#### WORK ITEM
Lines from the top of the entries down to the line with "## (2) The calculation" must be set down exactly as they stand, with both ends retained.

#### PROVIDED INFORMATION
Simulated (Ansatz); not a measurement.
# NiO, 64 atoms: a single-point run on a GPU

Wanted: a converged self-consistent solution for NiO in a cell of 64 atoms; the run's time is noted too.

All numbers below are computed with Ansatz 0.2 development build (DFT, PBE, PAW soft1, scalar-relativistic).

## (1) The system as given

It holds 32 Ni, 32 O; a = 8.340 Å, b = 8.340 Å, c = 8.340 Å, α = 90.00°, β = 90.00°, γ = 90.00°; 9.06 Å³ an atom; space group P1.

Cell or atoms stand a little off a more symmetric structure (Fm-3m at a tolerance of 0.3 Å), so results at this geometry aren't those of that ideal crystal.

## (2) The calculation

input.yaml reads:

#### YOUR SOLUTION
Simulated (Ansatz); not a measurement.
# NiO, 64 atoms: a single-point run on a GPU

Wanted: a converged self-consistent solution for NiO in a cell of 64 atoms; the run's time is noted too.

All numbers below are computed with Ansatz 0.2 development build (DFT, PBE, PAW soft1, scalar-relativistic).

## (1) The system as given

It holds 32 Ni, 32 O; a = 8.340 Å, b = 8.340 Å, c = 8.340 Å, α = 90.00°, β = 90.00°, γ = 90.00°; 9.06 Å³ an atom; space group P1.

Cell or atoms stand a little off a more symmetric structure (Fm-3m at a tolerance of 0.3 Å), so results at this geometry aren't those of that ideal crystal.

## (2) The calculation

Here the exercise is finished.